DATA EXCERPTS:
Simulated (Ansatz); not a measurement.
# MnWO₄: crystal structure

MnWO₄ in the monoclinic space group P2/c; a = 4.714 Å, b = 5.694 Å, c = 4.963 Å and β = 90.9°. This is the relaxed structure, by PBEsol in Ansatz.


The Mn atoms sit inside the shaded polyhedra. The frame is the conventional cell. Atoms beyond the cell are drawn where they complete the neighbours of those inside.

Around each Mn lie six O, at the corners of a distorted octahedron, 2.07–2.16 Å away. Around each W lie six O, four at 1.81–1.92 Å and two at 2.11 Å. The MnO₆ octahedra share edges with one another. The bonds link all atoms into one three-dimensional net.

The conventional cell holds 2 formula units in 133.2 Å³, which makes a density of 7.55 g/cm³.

ACTION ITEM: Lines from the start of the material through the line containing "Around each Mn" are wanted. Write them out exactly.

WRITTEN SOLUTION:
Simulated (Ansatz); not a measurement.
# MnWO₄: crystal structure

MnWO₄ in the monoclinic space group P2/c; a = 4.714 Å, b = 5.694 Å, c = 4.963 Å and β = 90.9°. This is the relaxed structure, by PBEsol in Ansatz.


The Mn atoms sit inside the shaded polyhedra. The frame is the conventional cell. Atoms beyond the cell are drawn where they complete the neighbours of those inside.

Around each Mn lie six O, at the corners of a distorted octahedron, 2.07–2.16 Å away. Around each W lie six O, four at 1.81–1.92 Å and two at 2.11 Å. The MnO₆ octahedra share edges with one another. The bonds link all atoms into one three-dimensional net.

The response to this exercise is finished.